* GIVEN RECORDS *
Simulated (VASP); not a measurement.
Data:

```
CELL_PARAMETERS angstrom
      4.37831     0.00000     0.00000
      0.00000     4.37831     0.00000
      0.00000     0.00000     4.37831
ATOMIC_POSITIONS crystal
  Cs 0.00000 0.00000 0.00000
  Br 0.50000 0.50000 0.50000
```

* ACTION ITEM *
Write every record out again, letter for letter.

* EXPECTED ANSWER *
Simulated (VASP); not a measurement.
Data:

```
CELL_PARAMETERS angstrom
      4.37831     0.00000     0.00000
      0.00000     4.37831     0.00000
      0.00000     0.00000     4.37831
ATOMIC_POSITIONS crystal
  Cs 0.00000 0.00000 0.00000
  Br 0.50000 0.50000 0.50000
```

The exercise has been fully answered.